Information provided: Begin

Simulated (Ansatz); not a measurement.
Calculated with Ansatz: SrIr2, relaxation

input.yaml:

Information provided: End

→ **Task item**
Write out all the material exactly, keeping each word.

→ **Task result**
Simulated (Ansatz); not a measurement.
Calculated with Ansatz: SrIr2, relaxation

input.yaml:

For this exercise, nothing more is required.